= Beginning of Section =

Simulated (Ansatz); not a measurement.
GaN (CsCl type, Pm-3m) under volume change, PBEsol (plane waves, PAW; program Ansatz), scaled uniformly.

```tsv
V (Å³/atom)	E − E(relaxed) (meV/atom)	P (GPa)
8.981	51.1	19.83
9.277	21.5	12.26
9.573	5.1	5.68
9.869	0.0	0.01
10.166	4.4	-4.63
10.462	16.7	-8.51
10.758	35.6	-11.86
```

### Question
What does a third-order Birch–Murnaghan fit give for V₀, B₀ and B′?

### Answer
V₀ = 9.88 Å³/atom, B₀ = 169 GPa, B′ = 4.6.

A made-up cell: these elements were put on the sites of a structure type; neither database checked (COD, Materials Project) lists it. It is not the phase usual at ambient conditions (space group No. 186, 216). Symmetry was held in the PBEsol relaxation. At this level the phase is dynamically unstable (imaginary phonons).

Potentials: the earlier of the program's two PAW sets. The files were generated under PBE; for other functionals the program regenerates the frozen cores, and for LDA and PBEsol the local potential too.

= End of Section =

## Work order
Nothing should be left out: return all of the records exactly.

## Response box
Simulated (Ansatz); not a measurement.
GaN (CsCl type, Pm-3m) under volume change, PBEsol (plane waves, PAW; program Ansatz), scaled uniformly.

```tsv
V (Å³/atom)	E − E(relaxed) (meV/atom)	P (GPa)
8.981	51.1	19.83
9.277	21.5	12.26
9.573	5.1	5.68
9.869	0.0	0.01
10.166	4.4	-4.63
10.462	16.7	-8.51
10.758	35.6	-11.86
```

### Question
What does a third-order Birch–Murnaghan fit give for V₀, B₀ and B′?

### Answer
V₀ = 9.88 Å³/atom, B₀ = 169 GPa, B′ = 4.6.

A made-up cell: these elements were put on the sites of a structure type; neither database checked (COD, Materials Project) lists it. It is not the phase usual at ambient conditions (space group No. 186, 216). Symmetry was held in the PBEsol relaxation. At this level the phase is dynamically unstable (imaginary phonons).

Potentials: the earlier of the program's two PAW sets. The files were generated under PBE; for other functionals the program regenerates the frozen cores, and for LDA and PBEsol the local potential too.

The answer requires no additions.